-=-=-=-=-
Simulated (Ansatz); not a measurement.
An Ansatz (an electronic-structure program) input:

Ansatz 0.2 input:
-=-=-=-=-

* _Work order_
Reproduce the data. Keep it exact.

* _Task result_
Simulated (Ansatz); not a measurement.
An Ansatz (an electronic-structure program) input:

Ansatz 0.2 input:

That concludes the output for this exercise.